> Activity: In the records below, begin at the line containing "Problem. What was done to the base?" and end at the line containing "D. pressure 0.3 GPa"; quote every line in that span exactly, including both boundary lines, and no others.

** Opening Dataset excerpts block **

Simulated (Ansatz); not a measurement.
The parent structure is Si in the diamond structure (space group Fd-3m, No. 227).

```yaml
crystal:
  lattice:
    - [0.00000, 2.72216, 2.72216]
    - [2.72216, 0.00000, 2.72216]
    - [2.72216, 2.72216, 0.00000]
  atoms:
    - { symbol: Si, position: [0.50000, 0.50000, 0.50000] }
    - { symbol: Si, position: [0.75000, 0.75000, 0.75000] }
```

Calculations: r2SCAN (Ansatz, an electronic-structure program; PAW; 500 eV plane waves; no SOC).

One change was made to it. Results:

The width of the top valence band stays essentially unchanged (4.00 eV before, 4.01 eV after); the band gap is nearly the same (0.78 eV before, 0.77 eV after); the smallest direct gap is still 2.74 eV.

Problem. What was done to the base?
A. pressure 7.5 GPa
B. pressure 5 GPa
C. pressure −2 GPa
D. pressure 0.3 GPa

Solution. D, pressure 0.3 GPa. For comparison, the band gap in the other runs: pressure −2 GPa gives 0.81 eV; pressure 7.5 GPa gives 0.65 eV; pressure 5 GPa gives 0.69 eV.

** Closing Dataset excerpts block **

> Task result:
Problem. What was done to the base?
A. pressure 7.5 GPa
B. pressure 5 GPa
C. pressure −2 GPa
D. pressure 0.3 GPa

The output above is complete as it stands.